Print the listing below from its opening line through the line holding "Potentials or basis: VASP", both ends included.

=-=-=-=-=
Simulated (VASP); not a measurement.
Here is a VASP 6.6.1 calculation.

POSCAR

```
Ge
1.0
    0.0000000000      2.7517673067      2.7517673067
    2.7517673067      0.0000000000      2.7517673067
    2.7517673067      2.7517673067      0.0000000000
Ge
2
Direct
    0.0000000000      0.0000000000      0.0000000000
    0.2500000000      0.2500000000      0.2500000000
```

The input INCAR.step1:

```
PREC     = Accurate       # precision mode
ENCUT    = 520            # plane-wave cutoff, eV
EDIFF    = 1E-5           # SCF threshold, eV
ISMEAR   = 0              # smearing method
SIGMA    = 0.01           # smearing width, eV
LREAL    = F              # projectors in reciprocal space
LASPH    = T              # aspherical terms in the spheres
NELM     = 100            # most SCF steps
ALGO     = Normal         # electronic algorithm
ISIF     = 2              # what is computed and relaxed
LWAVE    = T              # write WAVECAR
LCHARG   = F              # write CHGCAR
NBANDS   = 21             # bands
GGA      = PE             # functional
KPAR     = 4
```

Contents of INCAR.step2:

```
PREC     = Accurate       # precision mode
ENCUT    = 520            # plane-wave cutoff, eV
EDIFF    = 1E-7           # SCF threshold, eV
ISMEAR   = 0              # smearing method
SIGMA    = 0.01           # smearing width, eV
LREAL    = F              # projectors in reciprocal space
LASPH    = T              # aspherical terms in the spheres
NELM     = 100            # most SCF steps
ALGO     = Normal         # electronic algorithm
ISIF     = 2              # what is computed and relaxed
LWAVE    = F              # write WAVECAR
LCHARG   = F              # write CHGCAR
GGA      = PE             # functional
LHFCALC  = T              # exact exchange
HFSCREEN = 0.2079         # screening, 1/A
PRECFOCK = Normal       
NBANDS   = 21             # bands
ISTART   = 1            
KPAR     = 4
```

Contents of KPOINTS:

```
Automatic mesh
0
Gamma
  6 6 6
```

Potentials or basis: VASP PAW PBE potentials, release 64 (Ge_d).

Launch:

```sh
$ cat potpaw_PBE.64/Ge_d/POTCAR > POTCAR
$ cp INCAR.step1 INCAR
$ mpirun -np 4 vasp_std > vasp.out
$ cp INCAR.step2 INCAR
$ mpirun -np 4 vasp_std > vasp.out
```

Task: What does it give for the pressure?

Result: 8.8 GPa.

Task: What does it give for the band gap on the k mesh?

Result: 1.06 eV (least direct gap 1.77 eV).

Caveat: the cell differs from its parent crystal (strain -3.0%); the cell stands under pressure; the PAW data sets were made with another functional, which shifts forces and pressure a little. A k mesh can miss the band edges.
=-=-=-=-=

### Exercise response
Simulated (VASP); not a measurement.
Here is a VASP 6.6.1 calculation.

POSCAR

```
Ge
1.0
    0.0000000000      2.7517673067      2.7517673067
    2.7517673067      0.0000000000      2.7517673067
    2.7517673067      2.7517673067      0.0000000000
Ge
2
Direct
    0.0000000000      0.0000000000      0.0000000000
    0.2500000000      0.2500000000      0.2500000000
```

The input INCAR.step1:

```
PREC     = Accurate       # precision mode
ENCUT    = 520            # plane-wave cutoff, eV
EDIFF    = 1E-5           # SCF threshold, eV
ISMEAR   = 0              # smearing method
SIGMA    = 0.01           # smearing width, eV
LREAL    = F              # projectors in reciprocal space
LASPH    = T              # aspherical terms in the spheres
NELM     = 100            # most SCF steps
ALGO     = Normal         # electronic algorithm
ISIF     = 2              # what is computed and relaxed
LWAVE    = T              # write WAVECAR
LCHARG   = F              # write CHGCAR
NBANDS   = 21             # bands
GGA      = PE             # functional
KPAR     = 4
```

Contents of INCAR.step2:

```
PREC     = Accurate       # precision mode
ENCUT    = 520            # plane-wave cutoff, eV
EDIFF    = 1E-7           # SCF threshold, eV
ISMEAR   = 0              # smearing method
SIGMA    = 0.01           # smearing width, eV
LREAL    = F              # projectors in reciprocal space
LASPH    = T              # aspherical terms in the spheres
NELM     = 100            # most SCF steps
ALGO     = Normal         # electronic algorithm
ISIF     = 2              # what is computed and relaxed
LWAVE    = F              # write WAVECAR
LCHARG   = F              # write CHGCAR
GGA      = PE             # functional
LHFCALC  = T              # exact exchange
HFSCREEN = 0.2079         # screening, 1/A
PRECFOCK = Normal       
NBANDS   = 21             # bands
ISTART   = 1            
KPAR     = 4
```

Contents of KPOINTS:

```
Automatic mesh
0
Gamma
  6 6 6
```

Potentials or basis: VASP PAW PBE potentials, release 64 (Ge_d).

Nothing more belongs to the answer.